[TASK ITEM]: Set down the records that follow in full and without changes.

━━━━

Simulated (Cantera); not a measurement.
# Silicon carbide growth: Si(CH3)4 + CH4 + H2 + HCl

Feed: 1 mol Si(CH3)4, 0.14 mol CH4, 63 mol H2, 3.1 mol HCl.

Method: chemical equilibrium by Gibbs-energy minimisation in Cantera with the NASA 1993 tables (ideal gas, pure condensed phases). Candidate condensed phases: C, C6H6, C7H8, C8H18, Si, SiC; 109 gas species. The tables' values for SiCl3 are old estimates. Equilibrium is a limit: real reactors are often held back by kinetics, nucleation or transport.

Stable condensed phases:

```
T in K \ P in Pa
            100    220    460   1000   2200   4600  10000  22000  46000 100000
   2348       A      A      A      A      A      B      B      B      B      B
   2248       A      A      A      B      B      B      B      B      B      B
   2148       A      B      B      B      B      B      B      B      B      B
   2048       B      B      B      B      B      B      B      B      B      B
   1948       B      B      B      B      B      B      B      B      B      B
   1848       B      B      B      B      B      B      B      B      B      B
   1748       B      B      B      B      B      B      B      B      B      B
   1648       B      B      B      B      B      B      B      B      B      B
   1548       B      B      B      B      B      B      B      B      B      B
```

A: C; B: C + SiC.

━━━━

[ANSWER AREA]:
Simulated (Cantera); not a measurement.
# Silicon carbide growth: Si(CH3)4 + CH4 + H2 + HCl

Feed: 1 mol Si(CH3)4, 0.14 mol CH4, 63 mol H2, 3.1 mol HCl.

Method: chemical equilibrium by Gibbs-energy minimisation in Cantera with the NASA 1993 tables (ideal gas, pure condensed phases). Candidate condensed phases: C, C6H6, C7H8, C8H18, Si, SiC; 109 gas species. The tables' values for SiCl3 are old estimates. Equilibrium is a limit: real reactors are often held back by kinetics, nucleation or transport.

Stable condensed phases:

```
T in K \ P in Pa
            100    220    460   1000   2200   4600  10000  22000  46000 100000
   2348       A      A      A      A      A      B      B      B      B      B
   2248       A      A      A      B      B      B      B      B      B      B
   2148       A      B      B      B      B      B      B      B      B      B
   2048       B      B      B      B      B      B      B      B      B      B
   1948       B      B      B      B      B      B      B      B      B      B
   1848       B      B      B      B      B      B      B      B      B      B
   1748       B      B      B      B      B      B      B      B      B      B
   1648       B      B      B      B      B      B      B      B      B      B
   1548       B      B      B      B      B      B      B      B      B      B
```

A: C; B: C + SiC.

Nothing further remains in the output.